■ ■ ■ ■ ■

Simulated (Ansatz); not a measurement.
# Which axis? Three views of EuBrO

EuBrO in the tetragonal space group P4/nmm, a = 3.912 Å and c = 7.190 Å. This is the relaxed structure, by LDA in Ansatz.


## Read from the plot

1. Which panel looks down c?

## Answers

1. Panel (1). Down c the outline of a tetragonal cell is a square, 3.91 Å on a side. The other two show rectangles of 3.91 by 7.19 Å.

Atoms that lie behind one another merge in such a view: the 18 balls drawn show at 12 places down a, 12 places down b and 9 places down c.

■ ■ ■ ■ ■

Print all the entries exactly as written.

Simulated (Ansatz); not a measurement.
# Which axis? Three views of EuBrO

EuBrO in the tetragonal space group P4/nmm, a = 3.912 Å and c = 7.190 Å. This is the relaxed structure, by LDA in Ansatz.


## Read from the plot

1. Which panel looks down c?

## Answers

1. Panel (1). Down c the outline of a tetragonal cell is a square, 3.91 Å on a side. The other two show rectangles of 3.91 by 7.19 Å.

Atoms that lie behind one another merge in such a view: the 18 balls drawn show at 12 places down a, 12 places down b and 9 places down c.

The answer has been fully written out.